### [WORK ORDER]
Make an exact copy of the entries below.

### [RAW DATA]
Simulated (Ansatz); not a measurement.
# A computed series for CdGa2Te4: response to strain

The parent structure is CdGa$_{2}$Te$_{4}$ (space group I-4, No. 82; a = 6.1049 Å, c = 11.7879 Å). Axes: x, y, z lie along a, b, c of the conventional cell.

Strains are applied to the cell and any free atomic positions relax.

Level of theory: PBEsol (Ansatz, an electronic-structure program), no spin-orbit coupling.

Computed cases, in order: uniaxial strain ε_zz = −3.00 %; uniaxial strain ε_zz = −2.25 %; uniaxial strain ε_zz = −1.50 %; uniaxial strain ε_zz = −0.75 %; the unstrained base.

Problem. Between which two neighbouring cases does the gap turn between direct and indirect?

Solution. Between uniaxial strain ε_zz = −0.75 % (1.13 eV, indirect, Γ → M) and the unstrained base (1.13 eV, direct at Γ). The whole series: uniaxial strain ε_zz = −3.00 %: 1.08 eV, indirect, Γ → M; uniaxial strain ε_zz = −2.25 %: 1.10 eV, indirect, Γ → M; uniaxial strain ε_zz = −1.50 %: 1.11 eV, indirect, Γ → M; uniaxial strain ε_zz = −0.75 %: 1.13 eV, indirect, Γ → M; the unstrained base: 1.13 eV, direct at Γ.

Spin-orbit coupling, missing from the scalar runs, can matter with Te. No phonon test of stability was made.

### [TASK RESULT]
Simulated (Ansatz); not a measurement.
# A computed series for CdGa2Te4: response to strain

The parent structure is CdGa$_{2}$Te$_{4}$ (space group I-4, No. 82; a = 6.1049 Å, c = 11.7879 Å). Axes: x, y, z lie along a, b, c of the conventional cell.

Strains are applied to the cell and any free atomic positions relax.

Level of theory: PBEsol (Ansatz, an electronic-structure program), no spin-orbit coupling.

Computed cases, in order: uniaxial strain ε_zz = −3.00 %; uniaxial strain ε_zz = −2.25 %; uniaxial strain ε_zz = −1.50 %; uniaxial strain ε_zz = −0.75 %; the unstrained base.

Problem. Between which two neighbouring cases does the gap turn between direct and indirect?

Solution. Between uniaxial strain ε_zz = −0.75 % (1.13 eV, indirect, Γ → M) and the unstrained base (1.13 eV, direct at Γ). The whole series: uniaxial strain ε_zz = −3.00 %: 1.08 eV, indirect, Γ → M; uniaxial strain ε_zz = −2.25 %: 1.10 eV, indirect, Γ → M; uniaxial strain ε_zz = −1.50 %: 1.11 eV, indirect, Γ → M; uniaxial strain ε_zz = −0.75 %: 1.13 eV, indirect, Γ → M; the unstrained base: 1.13 eV, direct at Γ.

Spin-orbit coupling, missing from the scalar runs, can matter with Te. No phonon test of stability was made.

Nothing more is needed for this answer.